### [PROVIDED INFORMATION]
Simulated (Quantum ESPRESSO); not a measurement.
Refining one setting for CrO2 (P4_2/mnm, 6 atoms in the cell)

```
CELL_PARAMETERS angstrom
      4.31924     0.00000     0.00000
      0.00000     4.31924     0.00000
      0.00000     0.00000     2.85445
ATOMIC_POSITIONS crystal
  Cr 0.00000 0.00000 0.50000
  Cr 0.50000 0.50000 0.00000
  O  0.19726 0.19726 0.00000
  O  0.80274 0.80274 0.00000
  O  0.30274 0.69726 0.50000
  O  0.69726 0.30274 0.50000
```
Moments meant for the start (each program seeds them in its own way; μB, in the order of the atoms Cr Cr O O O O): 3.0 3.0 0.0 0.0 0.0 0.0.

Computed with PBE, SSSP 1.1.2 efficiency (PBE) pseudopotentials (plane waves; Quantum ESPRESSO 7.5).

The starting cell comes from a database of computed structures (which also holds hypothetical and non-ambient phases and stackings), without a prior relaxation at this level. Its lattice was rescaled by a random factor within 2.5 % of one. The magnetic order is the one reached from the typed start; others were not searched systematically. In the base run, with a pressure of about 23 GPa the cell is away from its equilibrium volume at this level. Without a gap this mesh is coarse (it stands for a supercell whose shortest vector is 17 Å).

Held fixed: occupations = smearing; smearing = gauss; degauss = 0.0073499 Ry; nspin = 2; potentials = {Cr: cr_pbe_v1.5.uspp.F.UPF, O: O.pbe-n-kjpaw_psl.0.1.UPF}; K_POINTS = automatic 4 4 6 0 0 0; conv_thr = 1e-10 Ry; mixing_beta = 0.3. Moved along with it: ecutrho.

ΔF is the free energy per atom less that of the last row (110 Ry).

### [WORK ORDER]
Everything above from the line with "Computed with PBE, SSSP" to the line with "Held fixed: occupations", both included, must be repeated exactly, and nothing outside that range.

### [EXERCISE RESPONSE]
Computed with PBE, SSSP 1.1.2 efficiency (PBE) pseudopotentials (plane waves; Quantum ESPRESSO 7.5).

The starting cell comes from a database of computed structures (which also holds hypothetical and non-ambient phases and stackings), without a prior relaxation at this level. Its lattice was rescaled by a random factor within 2.5 % of one. The magnetic order is the one reached from the typed start; others were not searched systematically. In the base run, with a pressure of about 23 GPa the cell is away from its equilibrium volume at this level. Without a gap this mesh is coarse (it stands for a supercell whose shortest vector is 17 Å).

Held fixed: occupations = smearing; smearing = gauss; degauss = 0.0073499 Ry; nspin = 2; potentials = {Cr: cr_pbe_v1.5.uspp.F.UPF, O: O.pbe-n-kjpaw_psl.0.1.UPF}; K_POINTS = automatic 4 4 6 0 0 0; conv_thr = 1e-10 Ry; mixing_beta = 0.3. Moved along with it: ecutrho.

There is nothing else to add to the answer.